■ **Task item**:
Among the lines below, take the one holding "2.830 | 420 eV |", the one holding "2.836 | 40 Ry |", and all lines between them. Set them down exactly.

———
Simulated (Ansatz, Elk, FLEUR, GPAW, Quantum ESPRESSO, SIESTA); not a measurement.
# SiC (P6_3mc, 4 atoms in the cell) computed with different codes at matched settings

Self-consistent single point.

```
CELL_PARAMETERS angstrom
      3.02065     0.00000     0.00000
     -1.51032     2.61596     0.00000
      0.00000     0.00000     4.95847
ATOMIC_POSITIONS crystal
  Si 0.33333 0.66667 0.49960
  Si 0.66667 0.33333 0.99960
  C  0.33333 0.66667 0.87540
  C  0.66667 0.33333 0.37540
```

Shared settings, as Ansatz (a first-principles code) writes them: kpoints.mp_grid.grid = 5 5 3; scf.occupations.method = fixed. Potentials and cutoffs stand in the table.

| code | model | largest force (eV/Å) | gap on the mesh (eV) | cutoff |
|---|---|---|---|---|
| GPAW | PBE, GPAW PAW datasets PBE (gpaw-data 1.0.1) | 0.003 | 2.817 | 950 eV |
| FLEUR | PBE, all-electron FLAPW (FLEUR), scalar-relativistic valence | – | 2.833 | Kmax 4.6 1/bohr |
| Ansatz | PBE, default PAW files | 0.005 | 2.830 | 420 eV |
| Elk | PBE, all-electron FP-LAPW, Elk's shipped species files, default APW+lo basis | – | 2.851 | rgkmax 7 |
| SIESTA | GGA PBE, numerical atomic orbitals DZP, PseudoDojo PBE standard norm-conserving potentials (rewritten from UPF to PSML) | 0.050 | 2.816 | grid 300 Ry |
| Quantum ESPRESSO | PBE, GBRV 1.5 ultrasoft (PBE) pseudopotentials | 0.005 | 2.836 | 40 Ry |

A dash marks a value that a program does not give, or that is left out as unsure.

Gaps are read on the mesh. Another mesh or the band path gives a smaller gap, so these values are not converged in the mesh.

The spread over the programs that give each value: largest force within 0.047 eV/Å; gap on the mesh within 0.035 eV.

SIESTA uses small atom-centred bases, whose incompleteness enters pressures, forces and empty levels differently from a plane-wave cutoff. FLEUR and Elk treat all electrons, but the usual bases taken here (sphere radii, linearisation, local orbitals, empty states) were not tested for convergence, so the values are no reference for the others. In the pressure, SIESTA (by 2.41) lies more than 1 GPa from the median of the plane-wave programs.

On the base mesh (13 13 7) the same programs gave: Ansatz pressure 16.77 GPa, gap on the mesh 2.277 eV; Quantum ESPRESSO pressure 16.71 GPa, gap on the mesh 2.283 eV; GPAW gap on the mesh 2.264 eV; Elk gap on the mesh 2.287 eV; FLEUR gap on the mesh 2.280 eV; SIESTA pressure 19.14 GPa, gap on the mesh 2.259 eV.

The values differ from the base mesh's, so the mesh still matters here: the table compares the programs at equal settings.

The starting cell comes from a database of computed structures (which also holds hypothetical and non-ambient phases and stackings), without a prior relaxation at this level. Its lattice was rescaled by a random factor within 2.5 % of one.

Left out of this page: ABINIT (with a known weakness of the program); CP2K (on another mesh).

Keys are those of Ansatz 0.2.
———

■ **Problem solution**:
| Ansatz | PBE, default PAW files | 0.005 | 2.830 | 420 eV |
| Elk | PBE, all-electron FP-LAPW, Elk's shipped species files, default APW+lo basis | – | 2.851 | rgkmax 7 |
| SIESTA | GGA PBE, numerical atomic orbitals DZP, PseudoDojo PBE standard norm-conserving potentials (rewritten from UPF to PSML) | 0.050 | 2.816 | grid 300 Ry |
| Quantum ESPRESSO | PBE, GBRV 1.5 ultrasoft (PBE) pseudopotentials | 0.005 | 2.836 | 40 Ry |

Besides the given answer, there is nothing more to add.